_BRIEF_
Would you print the records as they stand, down to the last character?

_EXTRACTED ENTRIES_
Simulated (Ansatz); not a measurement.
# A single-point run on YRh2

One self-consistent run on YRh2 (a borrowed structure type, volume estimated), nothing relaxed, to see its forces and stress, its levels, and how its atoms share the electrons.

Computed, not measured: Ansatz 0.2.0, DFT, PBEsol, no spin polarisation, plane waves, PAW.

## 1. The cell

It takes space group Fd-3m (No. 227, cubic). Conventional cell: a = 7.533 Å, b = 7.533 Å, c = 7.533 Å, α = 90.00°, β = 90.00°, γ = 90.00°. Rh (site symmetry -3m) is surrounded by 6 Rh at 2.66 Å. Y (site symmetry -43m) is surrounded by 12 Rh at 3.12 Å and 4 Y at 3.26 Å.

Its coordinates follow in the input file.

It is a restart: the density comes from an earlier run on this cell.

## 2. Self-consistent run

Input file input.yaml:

_EXERCISE ANSWER_
Simulated (Ansatz); not a measurement.
# A single-point run on YRh2

One self-consistent run on YRh2 (a borrowed structure type, volume estimated), nothing relaxed, to see its forces and stress, its levels, and how its atoms share the electrons.

Computed, not measured: Ansatz 0.2.0, DFT, PBEsol, no spin polarisation, plane waves, PAW.

## 1. The cell

It takes space group Fd-3m (No. 227, cubic). Conventional cell: a = 7.533 Å, b = 7.533 Å, c = 7.533 Å, α = 90.00°, β = 90.00°, γ = 90.00°. Rh (site symmetry -3m) is surrounded by 6 Rh at 2.66 Å. Y (site symmetry -43m) is surrounded by 12 Rh at 3.12 Å and 4 Y at 3.26 Å.

Its coordinates follow in the input file.

It is a restart: the density comes from an earlier run on this cell.

## 2. Self-consistent run

Input file input.yaml:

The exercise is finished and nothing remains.